### Work order
With the records below as your source, retype each line exactly from the top down to the line that contains "With the program's", and include that line.

[Opening Available data section]

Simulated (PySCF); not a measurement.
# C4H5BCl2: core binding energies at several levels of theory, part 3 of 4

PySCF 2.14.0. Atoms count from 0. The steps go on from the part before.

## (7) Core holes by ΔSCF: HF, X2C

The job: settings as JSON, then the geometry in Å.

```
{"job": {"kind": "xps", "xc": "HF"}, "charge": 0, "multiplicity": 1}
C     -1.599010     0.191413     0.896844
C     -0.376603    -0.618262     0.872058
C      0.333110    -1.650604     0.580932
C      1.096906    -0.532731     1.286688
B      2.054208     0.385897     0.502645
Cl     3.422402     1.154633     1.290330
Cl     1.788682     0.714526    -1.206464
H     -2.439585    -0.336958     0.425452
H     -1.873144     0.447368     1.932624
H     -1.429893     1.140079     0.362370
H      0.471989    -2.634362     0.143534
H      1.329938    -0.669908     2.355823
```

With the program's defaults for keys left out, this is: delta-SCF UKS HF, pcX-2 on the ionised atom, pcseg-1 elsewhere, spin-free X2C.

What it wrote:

[Closing Available data section]

### Task output
Simulated (PySCF); not a measurement.
# C4H5BCl2: core binding energies at several levels of theory, part 3 of 4

PySCF 2.14.0. Atoms count from 0. The steps go on from the part before.

## (7) Core holes by ΔSCF: HF, X2C

The job: settings as JSON, then the geometry in Å.

```
{"job": {"kind": "xps", "xc": "HF"}, "charge": 0, "multiplicity": 1}
C     -1.599010     0.191413     0.896844
C     -0.376603    -0.618262     0.872058
C      0.333110    -1.650604     0.580932
C      1.096906    -0.532731     1.286688
B      2.054208     0.385897     0.502645
Cl     3.422402     1.154633     1.290330
Cl     1.788682     0.714526    -1.206464
H     -2.439585    -0.336958     0.425452
H     -1.873144     0.447368     1.932624
H     -1.429893     1.140079     0.362370
H      0.471989    -2.634362     0.143534
H      1.329938    -0.669908     2.355823
```

With the program's defaults for keys left out, this is: delta-SCF UKS HF, pcX-2 on the ionised atom, pcseg-1 elsewhere, spin-free X2C.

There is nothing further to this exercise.